> Work item
An exact transcription of the lines below, from the first through the one containing "# Ba2Cu3Br2O4, PBE: a", is the only output wanted.

> Excerpted records
Content starts

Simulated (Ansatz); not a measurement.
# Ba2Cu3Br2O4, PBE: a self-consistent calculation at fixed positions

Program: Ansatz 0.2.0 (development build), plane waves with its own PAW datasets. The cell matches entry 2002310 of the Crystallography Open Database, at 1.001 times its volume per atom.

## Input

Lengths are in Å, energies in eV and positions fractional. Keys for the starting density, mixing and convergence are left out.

Content ends

> Task output
Simulated (Ansatz); not a measurement.
# Ba2Cu3Br2O4, PBE: a self-consistent calculation at fixed positions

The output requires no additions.